DATA PROVIDED
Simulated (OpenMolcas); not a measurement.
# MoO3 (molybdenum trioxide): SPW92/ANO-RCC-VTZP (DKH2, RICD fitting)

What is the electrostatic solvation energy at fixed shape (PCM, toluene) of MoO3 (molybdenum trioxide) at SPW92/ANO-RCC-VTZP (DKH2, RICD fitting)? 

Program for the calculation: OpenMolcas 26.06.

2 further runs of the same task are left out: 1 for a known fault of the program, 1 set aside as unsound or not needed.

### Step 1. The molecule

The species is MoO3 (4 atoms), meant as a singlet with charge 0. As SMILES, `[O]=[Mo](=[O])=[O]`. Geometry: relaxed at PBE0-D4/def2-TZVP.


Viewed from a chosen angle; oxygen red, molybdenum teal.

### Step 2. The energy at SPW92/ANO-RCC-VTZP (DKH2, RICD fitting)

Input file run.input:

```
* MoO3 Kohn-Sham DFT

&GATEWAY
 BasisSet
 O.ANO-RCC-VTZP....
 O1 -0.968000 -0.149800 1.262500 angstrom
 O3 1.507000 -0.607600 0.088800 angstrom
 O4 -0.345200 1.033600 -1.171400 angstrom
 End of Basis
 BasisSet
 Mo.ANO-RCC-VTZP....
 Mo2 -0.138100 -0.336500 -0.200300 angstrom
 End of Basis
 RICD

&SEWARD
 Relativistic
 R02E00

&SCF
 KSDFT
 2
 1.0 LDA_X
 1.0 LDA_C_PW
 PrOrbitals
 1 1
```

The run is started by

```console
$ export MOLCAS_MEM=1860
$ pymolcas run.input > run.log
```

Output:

EXERCISE
Write out each entry again, word for word.

ANSWER SECTION
Simulated (OpenMolcas); not a measurement.
# MoO3 (molybdenum trioxide): SPW92/ANO-RCC-VTZP (DKH2, RICD fitting)

What is the electrostatic solvation energy at fixed shape (PCM, toluene) of MoO3 (molybdenum trioxide) at SPW92/ANO-RCC-VTZP (DKH2, RICD fitting)? 

Program for the calculation: OpenMolcas 26.06.

2 further runs of the same task are left out: 1 for a known fault of the program, 1 set aside as unsound or not needed.

### Step 1. The molecule

The species is MoO3 (4 atoms), meant as a singlet with charge 0. As SMILES, `[O]=[Mo](=[O])=[O]`. Geometry: relaxed at PBE0-D4/def2-TZVP.


Viewed from a chosen angle; oxygen red, molybdenum teal.

### Step 2. The energy at SPW92/ANO-RCC-VTZP (DKH2, RICD fitting)

Input file run.input:

```
* MoO3 Kohn-Sham DFT

&GATEWAY
 BasisSet
 O.ANO-RCC-VTZP....
 O1 -0.968000 -0.149800 1.262500 angstrom
 O3 1.507000 -0.607600 0.088800 angstrom
 O4 -0.345200 1.033600 -1.171400 angstrom
 End of Basis
 BasisSet
 Mo.ANO-RCC-VTZP....
 Mo2 -0.138100 -0.336500 -0.200300 angstrom
 End of Basis
 RICD

&SEWARD
 Relativistic
 R02E00

&SCF
 KSDFT
 2
 1.0 LDA_X
 1.0 LDA_C_PW
 PrOrbitals
 1 1
```

The run is started by

```console
$ export MOLCAS_MEM=1860
$ pymolcas run.input > run.log
```

Output:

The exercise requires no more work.